DATA RECORDS |
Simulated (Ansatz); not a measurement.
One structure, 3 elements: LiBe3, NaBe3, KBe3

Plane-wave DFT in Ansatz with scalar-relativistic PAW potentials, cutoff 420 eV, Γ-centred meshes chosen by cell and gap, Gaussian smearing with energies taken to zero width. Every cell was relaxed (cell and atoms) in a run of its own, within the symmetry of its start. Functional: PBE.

REQUIREMENT | Nothing in the data may differ; print all of it exactly as written.

ANSWER AREA |
Simulated (Ansatz); not a measurement.
One structure, 3 elements: LiBe3, NaBe3, KBe3

Plane-wave DFT in Ansatz with scalar-relativistic PAW potentials, cutoff 420 eV, Γ-centred meshes chosen by cell and gap, Gaussian smearing with energies taken to zero width. Every cell was relaxed (cell and atoms) in a run of its own, within the symmetry of its start. Functional: PBE.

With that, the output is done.